══ Information supplied

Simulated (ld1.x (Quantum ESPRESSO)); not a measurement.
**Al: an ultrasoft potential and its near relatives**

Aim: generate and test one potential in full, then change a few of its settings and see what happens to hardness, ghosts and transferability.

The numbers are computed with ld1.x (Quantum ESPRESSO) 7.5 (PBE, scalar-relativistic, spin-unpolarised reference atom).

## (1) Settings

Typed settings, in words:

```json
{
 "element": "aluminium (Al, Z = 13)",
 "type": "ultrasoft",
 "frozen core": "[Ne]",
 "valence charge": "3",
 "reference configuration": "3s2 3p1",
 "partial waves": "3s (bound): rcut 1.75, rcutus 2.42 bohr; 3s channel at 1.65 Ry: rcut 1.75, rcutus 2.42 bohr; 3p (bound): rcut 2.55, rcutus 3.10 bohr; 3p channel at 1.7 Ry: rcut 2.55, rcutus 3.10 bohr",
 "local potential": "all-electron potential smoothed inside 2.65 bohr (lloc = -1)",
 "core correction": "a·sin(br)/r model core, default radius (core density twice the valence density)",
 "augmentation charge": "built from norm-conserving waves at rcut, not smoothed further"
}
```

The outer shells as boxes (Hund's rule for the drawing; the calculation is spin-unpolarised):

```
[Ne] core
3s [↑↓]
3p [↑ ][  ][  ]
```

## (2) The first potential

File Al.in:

════

### Action item
The lines needed run from the first line of the data through the line containing "## (2) The first potential"; give them again exactly and nothing else.

### Response
Simulated (ld1.x (Quantum ESPRESSO)); not a measurement.
**Al: an ultrasoft potential and its near relatives**

Aim: generate and test one potential in full, then change a few of its settings and see what happens to hardness, ghosts and transferability.

The numbers are computed with ld1.x (Quantum ESPRESSO) 7.5 (PBE, scalar-relativistic, spin-unpolarised reference atom).

## (1) Settings

Typed settings, in words:

```json
{
 "element": "aluminium (Al, Z = 13)",
 "type": "ultrasoft",
 "frozen core": "[Ne]",
 "valence charge": "3",
 "reference configuration": "3s2 3p1",
 "partial waves": "3s (bound): rcut 1.75, rcutus 2.42 bohr; 3s channel at 1.65 Ry: rcut 1.75, rcutus 2.42 bohr; 3p (bound): rcut 2.55, rcutus 3.10 bohr; 3p channel at 1.7 Ry: rcut 2.55, rcutus 3.10 bohr",
 "local potential": "all-electron potential smoothed inside 2.65 bohr (lloc = -1)",
 "core correction": "a·sin(br)/r model core, default radius (core density twice the valence density)",
 "augmentation charge": "built from norm-conserving waves at rcut, not smoothed further"
}
```

The outer shells as boxes (Hund's rule for the drawing; the calculation is spin-unpolarised):

```
[Ne] core
3s [↑↓]
3p [↑ ][  ][  ]
```

## (2) The first potential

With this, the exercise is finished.